EXTRACTED INFORMATION:

>>

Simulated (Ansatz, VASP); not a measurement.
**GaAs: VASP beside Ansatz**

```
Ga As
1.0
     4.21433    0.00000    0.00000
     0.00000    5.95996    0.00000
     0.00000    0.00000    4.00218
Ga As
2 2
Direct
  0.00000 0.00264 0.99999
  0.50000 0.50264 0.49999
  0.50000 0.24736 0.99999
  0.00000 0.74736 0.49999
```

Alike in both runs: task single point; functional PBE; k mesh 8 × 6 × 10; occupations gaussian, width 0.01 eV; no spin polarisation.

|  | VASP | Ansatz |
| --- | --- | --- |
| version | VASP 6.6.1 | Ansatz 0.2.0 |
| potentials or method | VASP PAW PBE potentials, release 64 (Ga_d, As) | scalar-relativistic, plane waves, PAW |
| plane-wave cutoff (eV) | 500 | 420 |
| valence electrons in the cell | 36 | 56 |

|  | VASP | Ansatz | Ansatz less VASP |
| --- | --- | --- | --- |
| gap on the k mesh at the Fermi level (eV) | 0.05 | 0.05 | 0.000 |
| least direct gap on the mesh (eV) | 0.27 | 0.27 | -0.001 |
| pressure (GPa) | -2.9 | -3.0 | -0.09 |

<<

Now that the records have been shown, restate each one word for word.

RESULT:
Simulated (Ansatz, VASP); not a measurement.
**GaAs: VASP beside Ansatz**

```
Ga As
1.0
     4.21433    0.00000    0.00000
     0.00000    5.95996    0.00000
     0.00000    0.00000    4.00218
Ga As
2 2
Direct
  0.00000 0.00264 0.99999
  0.50000 0.50264 0.49999
  0.50000 0.24736 0.99999
  0.00000 0.74736 0.49999
```

Alike in both runs: task single point; functional PBE; k mesh 8 × 6 × 10; occupations gaussian, width 0.01 eV; no spin polarisation.

|  | VASP | Ansatz |
| --- | --- | --- |
| version | VASP 6.6.1 | Ansatz 0.2.0 |
| potentials or method | VASP PAW PBE potentials, release 64 (Ga_d, As) | scalar-relativistic, plane waves, PAW |
| plane-wave cutoff (eV) | 500 | 420 |
| valence electrons in the cell | 36 | 56 |

|  | VASP | Ansatz | Ansatz less VASP |
| --- | --- | --- | --- |
| gap on the k mesh at the Fermi level (eV) | 0.05 | 0.05 | 0.000 |
| least direct gap on the mesh (eV) | 0.27 | 0.27 | -0.001 |
| pressure (GPa) | -2.9 | -3.0 | -0.09 |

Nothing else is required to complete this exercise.